↓

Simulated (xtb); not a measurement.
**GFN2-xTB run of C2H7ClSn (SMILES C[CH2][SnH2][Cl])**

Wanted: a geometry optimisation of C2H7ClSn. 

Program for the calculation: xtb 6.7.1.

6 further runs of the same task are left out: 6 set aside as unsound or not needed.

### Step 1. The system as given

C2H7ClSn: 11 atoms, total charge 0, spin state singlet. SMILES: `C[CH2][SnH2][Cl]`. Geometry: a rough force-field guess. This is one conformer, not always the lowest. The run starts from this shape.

↑

** WORK ITEM **
Retype every line of the listing, word for word, from its opening line to the line that holds "### Step 1. The system as given", and include that last line too.

** WRITTEN RESPONSE **
Simulated (xtb); not a measurement.
**GFN2-xTB run of C2H7ClSn (SMILES C[CH2][SnH2][Cl])**

Wanted: a geometry optimisation of C2H7ClSn. 

Program for the calculation: xtb 6.7.1.

6 further runs of the same task are left out: 6 set aside as unsound or not needed.

### Step 1. The system as given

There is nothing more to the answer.